* _Recorded information_:
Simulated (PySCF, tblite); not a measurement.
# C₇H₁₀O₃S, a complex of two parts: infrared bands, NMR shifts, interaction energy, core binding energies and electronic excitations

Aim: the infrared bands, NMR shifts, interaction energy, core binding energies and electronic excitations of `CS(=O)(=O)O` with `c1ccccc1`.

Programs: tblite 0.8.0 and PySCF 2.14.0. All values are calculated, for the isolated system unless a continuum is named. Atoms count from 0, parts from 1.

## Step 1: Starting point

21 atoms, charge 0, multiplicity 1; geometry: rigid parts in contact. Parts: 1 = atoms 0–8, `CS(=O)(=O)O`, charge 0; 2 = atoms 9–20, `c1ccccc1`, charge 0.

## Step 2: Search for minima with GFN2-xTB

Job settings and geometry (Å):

* _Activity_:
Transcribe the material in full; every line must match exactly.

* _Exercise output_:
Simulated (PySCF, tblite); not a measurement.
# C₇H₁₀O₃S, a complex of two parts: infrared bands, NMR shifts, interaction energy, core binding energies and electronic excitations

Aim: the infrared bands, NMR shifts, interaction energy, core binding energies and electronic excitations of `CS(=O)(=O)O` with `c1ccccc1`.

Programs: tblite 0.8.0 and PySCF 2.14.0. All values are calculated, for the isolated system unless a continuum is named. Atoms count from 0, parts from 1.

## Step 1: Starting point

21 atoms, charge 0, multiplicity 1; geometry: rigid parts in contact. Parts: 1 = atoms 0–8, `CS(=O)(=O)O`, charge 0; 2 = atoms 9–20, `c1ccccc1`, charge 0.

## Step 2: Search for minima with GFN2-xTB

Job settings and geometry (Å):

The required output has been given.